EXERCISE: Would you please write out the records below exactly as they appear?

RECORD SET:
========================================

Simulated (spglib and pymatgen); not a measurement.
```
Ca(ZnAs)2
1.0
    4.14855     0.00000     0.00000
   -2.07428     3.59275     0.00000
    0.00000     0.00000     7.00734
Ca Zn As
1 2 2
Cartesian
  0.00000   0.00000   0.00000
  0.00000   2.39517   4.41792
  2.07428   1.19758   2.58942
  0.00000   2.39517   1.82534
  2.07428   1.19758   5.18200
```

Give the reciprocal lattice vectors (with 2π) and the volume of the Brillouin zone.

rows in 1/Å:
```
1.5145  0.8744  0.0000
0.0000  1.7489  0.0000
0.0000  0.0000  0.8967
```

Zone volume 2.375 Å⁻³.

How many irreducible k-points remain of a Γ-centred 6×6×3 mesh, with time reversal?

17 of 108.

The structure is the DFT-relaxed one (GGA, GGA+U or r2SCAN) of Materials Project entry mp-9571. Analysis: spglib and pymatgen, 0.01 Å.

========================================

TASK ANSWER:
Simulated (spglib and pymatgen); not a measurement.
```
Ca(ZnAs)2
1.0
    4.14855     0.00000     0.00000
   -2.07428     3.59275     0.00000
    0.00000     0.00000     7.00734
Ca Zn As
1 2 2
Cartesian
  0.00000   0.00000   0.00000
  0.00000   2.39517   4.41792
  2.07428   1.19758   2.58942
  0.00000   2.39517   1.82534
  2.07428   1.19758   5.18200
```

Give the reciprocal lattice vectors (with 2π) and the volume of the Brillouin zone.

rows in 1/Å:
```
1.5145  0.8744  0.0000
0.0000  1.7489  0.0000
0.0000  0.0000  0.8967
```

Zone volume 2.375 Å⁻³.

How many irreducible k-points remain of a Γ-centred 6×6×3 mesh, with time reversal?

17 of 108.

The structure is the DFT-relaxed one (GGA, GGA+U or r2SCAN) of Materials Project entry mp-9571. Analysis: spglib and pymatgen, 0.01 Å.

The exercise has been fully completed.